Here is the task for the records below: repeat exactly the lines from the one with "# Screening of a field by N/Ta(100)" to the one with "Forces are removed", both included, and nothing else.

● Study material:
▼

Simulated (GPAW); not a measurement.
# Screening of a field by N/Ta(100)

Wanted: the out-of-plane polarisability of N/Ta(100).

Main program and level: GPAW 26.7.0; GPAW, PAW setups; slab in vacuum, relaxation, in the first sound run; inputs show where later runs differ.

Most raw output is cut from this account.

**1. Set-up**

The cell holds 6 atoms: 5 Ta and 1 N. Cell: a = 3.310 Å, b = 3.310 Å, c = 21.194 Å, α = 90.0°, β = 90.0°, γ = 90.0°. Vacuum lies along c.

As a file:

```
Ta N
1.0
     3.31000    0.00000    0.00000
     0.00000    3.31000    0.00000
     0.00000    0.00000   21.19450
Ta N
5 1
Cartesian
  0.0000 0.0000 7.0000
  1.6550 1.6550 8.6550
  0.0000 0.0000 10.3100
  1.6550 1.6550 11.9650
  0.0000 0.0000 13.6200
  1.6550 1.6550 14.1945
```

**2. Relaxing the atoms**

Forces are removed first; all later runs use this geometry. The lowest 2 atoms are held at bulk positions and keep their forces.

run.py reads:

▲

● Task response:
# Screening of a field by N/Ta(100)

Wanted: the out-of-plane polarisability of N/Ta(100).

Main program and level: GPAW 26.7.0; GPAW, PAW setups; slab in vacuum, relaxation, in the first sound run; inputs show where later runs differ.

Most raw output is cut from this account.

**1. Set-up**

The cell holds 6 atoms: 5 Ta and 1 N. Cell: a = 3.310 Å, b = 3.310 Å, c = 21.194 Å, α = 90.0°, β = 90.0°, γ = 90.0°. Vacuum lies along c.

As a file:

```
Ta N
1.0
     3.31000    0.00000    0.00000
     0.00000    3.31000    0.00000
     0.00000    0.00000   21.19450
Ta N
5 1
Cartesian
  0.0000 0.0000 7.0000
  1.6550 1.6550 8.6550
  0.0000 0.0000 10.3100
  1.6550 1.6550 11.9650
  0.0000 0.0000 13.6200
  1.6550 1.6550 14.1945
```

**2. Relaxing the atoms**

Forces are removed first; all later runs use this geometry. The lowest 2 atoms are held at bulk positions and keep their forces.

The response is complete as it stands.